**SUPPLIED ENTRIES**
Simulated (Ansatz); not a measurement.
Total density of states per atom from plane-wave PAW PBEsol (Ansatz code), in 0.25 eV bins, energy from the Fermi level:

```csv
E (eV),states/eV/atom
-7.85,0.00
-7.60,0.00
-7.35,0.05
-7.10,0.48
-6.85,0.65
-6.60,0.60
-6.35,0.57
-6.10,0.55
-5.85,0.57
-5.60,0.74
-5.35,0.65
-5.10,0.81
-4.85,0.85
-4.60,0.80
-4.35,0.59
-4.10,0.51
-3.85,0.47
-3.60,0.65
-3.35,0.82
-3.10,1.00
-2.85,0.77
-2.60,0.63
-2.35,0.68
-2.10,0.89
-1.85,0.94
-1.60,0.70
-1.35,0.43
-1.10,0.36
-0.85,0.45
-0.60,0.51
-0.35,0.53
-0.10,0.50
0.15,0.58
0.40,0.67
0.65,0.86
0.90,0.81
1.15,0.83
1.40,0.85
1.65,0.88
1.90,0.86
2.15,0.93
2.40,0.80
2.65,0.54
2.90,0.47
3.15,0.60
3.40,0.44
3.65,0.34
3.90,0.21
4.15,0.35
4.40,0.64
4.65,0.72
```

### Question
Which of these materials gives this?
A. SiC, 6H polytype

**WORK REQUEST**
Each line from the start of the records through the line holding "Which of these materials gives this?" must be returned exactly; nothing else belongs in the answer.

**WRITTEN ANSWER**
Simulated (Ansatz); not a measurement.
Total density of states per atom from plane-wave PAW PBEsol (Ansatz code), in 0.25 eV bins, energy from the Fermi level:

```csv
E (eV),states/eV/atom
-7.85,0.00
-7.60,0.00
-7.35,0.05
-7.10,0.48
-6.85,0.65
-6.60,0.60
-6.35,0.57
-6.10,0.55
-5.85,0.57
-5.60,0.74
-5.35,0.65
-5.10,0.81
-4.85,0.85
-4.60,0.80
-4.35,0.59
-4.10,0.51
-3.85,0.47
-3.60,0.65
-3.35,0.82
-3.10,1.00
-2.85,0.77
-2.60,0.63
-2.35,0.68
-2.10,0.89
-1.85,0.94
-1.60,0.70
-1.35,0.43
-1.10,0.36
-0.85,0.45
-0.60,0.51
-0.35,0.53
-0.10,0.50
0.15,0.58
0.40,0.67
0.65,0.86
0.90,0.81
1.15,0.83
1.40,0.85
1.65,0.88
1.90,0.86
2.15,0.93
2.40,0.80
2.65,0.54
2.90,0.47
3.15,0.60
3.40,0.44
3.65,0.34
3.90,0.21
4.15,0.35
4.40,0.64
4.65,0.72
```

### Question
Which of these materials gives this?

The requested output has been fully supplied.